Work request: Transcription should be exact. Include all entries.

*** Provided information Section Begins ***

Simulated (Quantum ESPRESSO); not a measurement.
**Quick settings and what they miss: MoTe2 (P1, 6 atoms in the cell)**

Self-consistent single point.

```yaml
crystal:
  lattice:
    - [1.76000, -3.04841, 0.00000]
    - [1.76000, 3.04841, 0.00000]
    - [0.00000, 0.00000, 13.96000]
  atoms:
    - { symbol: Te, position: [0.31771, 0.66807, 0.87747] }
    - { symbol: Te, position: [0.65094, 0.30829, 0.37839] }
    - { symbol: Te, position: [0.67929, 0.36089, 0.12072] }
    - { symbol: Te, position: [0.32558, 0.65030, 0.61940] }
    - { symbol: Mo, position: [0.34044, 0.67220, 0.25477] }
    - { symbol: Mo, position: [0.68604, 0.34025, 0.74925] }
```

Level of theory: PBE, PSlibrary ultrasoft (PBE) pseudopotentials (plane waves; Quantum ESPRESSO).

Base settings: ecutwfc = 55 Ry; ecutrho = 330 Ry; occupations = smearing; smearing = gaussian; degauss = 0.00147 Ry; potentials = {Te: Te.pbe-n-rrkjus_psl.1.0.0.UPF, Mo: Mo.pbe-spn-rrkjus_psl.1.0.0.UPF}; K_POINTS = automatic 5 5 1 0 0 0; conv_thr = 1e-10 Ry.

*** Provided information Section Ends ***

Answer space:
Simulated (Quantum ESPRESSO); not a measurement.
**Quick settings and what they miss: MoTe2 (P1, 6 atoms in the cell)**

Self-consistent single point.

```yaml
crystal:
  lattice:
    - [1.76000, -3.04841, 0.00000]
    - [1.76000, 3.04841, 0.00000]
    - [0.00000, 0.00000, 13.96000]
  atoms:
    - { symbol: Te, position: [0.31771, 0.66807, 0.87747] }
    - { symbol: Te, position: [0.65094, 0.30829, 0.37839] }
    - { symbol: Te, position: [0.67929, 0.36089, 0.12072] }
    - { symbol: Te, position: [0.32558, 0.65030, 0.61940] }
    - { symbol: Mo, position: [0.34044, 0.67220, 0.25477] }
    - { symbol: Mo, position: [0.68604, 0.34025, 0.74925] }
```

Level of theory: PBE, PSlibrary ultrasoft (PBE) pseudopotentials (plane waves; Quantum ESPRESSO).

Base settings: ecutwfc = 55 Ry; ecutrho = 330 Ry; occupations = smearing; smearing = gaussian; degauss = 0.00147 Ry; potentials = {Te: Te.pbe-n-rrkjus_psl.1.0.0.UPF, Mo: Mo.pbe-spn-rrkjus_psl.1.0.0.UPF}; K_POINTS = automatic 5 5 1 0 0 0; conv_thr = 1e-10 Ry.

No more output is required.